Work request: Every line of the data below is to be written out again exactly.

Data:
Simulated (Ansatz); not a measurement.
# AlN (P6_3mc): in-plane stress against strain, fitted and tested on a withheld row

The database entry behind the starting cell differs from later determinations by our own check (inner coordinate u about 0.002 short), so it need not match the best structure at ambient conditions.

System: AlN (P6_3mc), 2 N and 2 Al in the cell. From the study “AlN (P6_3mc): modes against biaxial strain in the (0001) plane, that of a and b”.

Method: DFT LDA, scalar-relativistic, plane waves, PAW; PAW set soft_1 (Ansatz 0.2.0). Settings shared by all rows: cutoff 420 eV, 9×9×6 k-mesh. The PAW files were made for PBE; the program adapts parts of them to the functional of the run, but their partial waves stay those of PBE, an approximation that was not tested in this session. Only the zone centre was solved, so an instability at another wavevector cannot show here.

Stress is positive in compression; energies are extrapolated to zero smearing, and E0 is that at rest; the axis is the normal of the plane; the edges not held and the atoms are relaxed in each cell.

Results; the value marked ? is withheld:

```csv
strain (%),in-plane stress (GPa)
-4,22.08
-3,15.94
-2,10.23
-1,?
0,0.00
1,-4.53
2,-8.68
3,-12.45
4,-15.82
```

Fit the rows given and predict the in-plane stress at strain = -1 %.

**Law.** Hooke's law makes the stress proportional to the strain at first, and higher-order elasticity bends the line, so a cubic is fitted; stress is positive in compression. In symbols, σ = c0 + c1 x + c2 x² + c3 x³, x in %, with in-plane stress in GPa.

Exercise solution:
Simulated (Ansatz); not a measurement.
# AlN (P6_3mc): in-plane stress against strain, fitted and tested on a withheld row

The database entry behind the starting cell differs from later determinations by our own check (inner coordinate u about 0.002 short), so it need not match the best structure at ambient conditions.

System: AlN (P6_3mc), 2 N and 2 Al in the cell. From the study “AlN (P6_3mc): modes against biaxial strain in the (0001) plane, that of a and b”.

Method: DFT LDA, scalar-relativistic, plane waves, PAW; PAW set soft_1 (Ansatz 0.2.0). Settings shared by all rows: cutoff 420 eV, 9×9×6 k-mesh. The PAW files were made for PBE; the program adapts parts of them to the functional of the run, but their partial waves stay those of PBE, an approximation that was not tested in this session. Only the zone centre was solved, so an instability at another wavevector cannot show here.

Stress is positive in compression; energies are extrapolated to zero smearing, and E0 is that at rest; the axis is the normal of the plane; the edges not held and the atoms are relaxed in each cell.

Results; the value marked ? is withheld:

```csv
strain (%),in-plane stress (GPa)
-4,22.08
-3,15.94
-2,10.23
-1,?
0,0.00
1,-4.53
2,-8.68
3,-12.45
4,-15.82
```

Fit the rows given and predict the in-plane stress at strain = -1 %.

**Law.** Hooke's law makes the stress proportional to the strain at first, and higher-order elasticity bends the line, so a cubic is fitted; stress is positive in compression. In symbols, σ = c0 + c1 x + c2 x² + c3 x³, x in %, with in-plane stress in GPa.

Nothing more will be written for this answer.